(Work request) What appears in the data must be reproduced exactly.

*** Block opens ***

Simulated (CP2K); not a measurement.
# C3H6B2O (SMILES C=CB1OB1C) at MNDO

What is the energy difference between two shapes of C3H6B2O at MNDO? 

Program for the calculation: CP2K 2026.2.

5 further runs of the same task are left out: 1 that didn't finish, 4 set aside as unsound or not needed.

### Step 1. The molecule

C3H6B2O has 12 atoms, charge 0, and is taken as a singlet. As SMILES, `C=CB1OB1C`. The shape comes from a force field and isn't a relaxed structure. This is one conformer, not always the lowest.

*** Block closes ***

(Task answer)
Simulated (CP2K); not a measurement.
# C3H6B2O (SMILES C=CB1OB1C) at MNDO

What is the energy difference between two shapes of C3H6B2O at MNDO? 

Program for the calculation: CP2K 2026.2.

5 further runs of the same task are left out: 1 that didn't finish, 4 set aside as unsound or not needed.

### Step 1. The molecule

C3H6B2O has 12 atoms, charge 0, and is taken as a singlet. As SMILES, `C=CB1OB1C`. The shape comes from a force field and isn't a relaxed structure. This is one conformer, not always the lowest.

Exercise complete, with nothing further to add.